= ACTION ITEM =
Start with the first line of the material. Repeat each line exactly through the one that contains "Cell and atoms".

-=-=-

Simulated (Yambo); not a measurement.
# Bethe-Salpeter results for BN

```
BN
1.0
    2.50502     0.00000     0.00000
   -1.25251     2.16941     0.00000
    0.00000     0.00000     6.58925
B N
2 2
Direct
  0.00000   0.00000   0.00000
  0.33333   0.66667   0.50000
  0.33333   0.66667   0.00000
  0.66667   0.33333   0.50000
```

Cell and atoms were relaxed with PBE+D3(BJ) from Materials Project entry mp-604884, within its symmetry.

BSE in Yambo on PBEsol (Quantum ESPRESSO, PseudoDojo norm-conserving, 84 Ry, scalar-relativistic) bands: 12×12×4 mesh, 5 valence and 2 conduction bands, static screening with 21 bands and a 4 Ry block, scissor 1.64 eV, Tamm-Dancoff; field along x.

-=-=-

= WORKED SOLUTION =
Simulated (Yambo); not a measurement.
# Bethe-Salpeter results for BN

```
BN
1.0
    2.50502     0.00000     0.00000
   -1.25251     2.16941     0.00000
    0.00000     0.00000     6.58925
B N
2 2
Direct
  0.00000   0.00000   0.00000
  0.33333   0.66667   0.50000
  0.33333   0.66667   0.00000
  0.66667   0.33333   0.50000
```

Cell and atoms were relaxed with PBE+D3(BJ) from Materials Project entry mp-604884, within its symmetry.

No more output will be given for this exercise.